STUDY MATERIAL.
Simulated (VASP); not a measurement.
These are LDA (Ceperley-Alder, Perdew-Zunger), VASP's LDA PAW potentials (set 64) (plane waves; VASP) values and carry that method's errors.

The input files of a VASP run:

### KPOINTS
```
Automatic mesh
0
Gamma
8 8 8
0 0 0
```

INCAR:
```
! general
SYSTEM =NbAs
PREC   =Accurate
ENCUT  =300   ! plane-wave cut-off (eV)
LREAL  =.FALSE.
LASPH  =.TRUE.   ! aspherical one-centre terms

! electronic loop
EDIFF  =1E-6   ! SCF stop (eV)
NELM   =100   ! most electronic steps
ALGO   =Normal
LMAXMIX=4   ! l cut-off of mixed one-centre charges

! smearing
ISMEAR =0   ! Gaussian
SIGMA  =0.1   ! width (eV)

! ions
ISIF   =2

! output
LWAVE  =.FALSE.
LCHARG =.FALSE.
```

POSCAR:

WORK TASK.
The records above must be retyped in full, exactly as written.

EXPECTED ANSWER.
Simulated (VASP); not a measurement.
These are LDA (Ceperley-Alder, Perdew-Zunger), VASP's LDA PAW potentials (set 64) (plane waves; VASP) values and carry that method's errors.

The input files of a VASP run:

### KPOINTS
```
Automatic mesh
0
Gamma
8 8 8
0 0 0
```

INCAR:
```
! general
SYSTEM =NbAs
PREC   =Accurate
ENCUT  =300   ! plane-wave cut-off (eV)
LREAL  =.FALSE.
LASPH  =.TRUE.   ! aspherical one-centre terms

! electronic loop
EDIFF  =1E-6   ! SCF stop (eV)
NELM   =100   ! most electronic steps
ALGO   =Normal
LMAXMIX=4   ! l cut-off of mixed one-centre charges

! smearing
ISMEAR =0   ! Gaussian
SIGMA  =0.1   ! width (eV)

! ions
ISIF   =2

! output
LWAVE  =.FALSE.
LCHARG =.FALSE.
```

POSCAR:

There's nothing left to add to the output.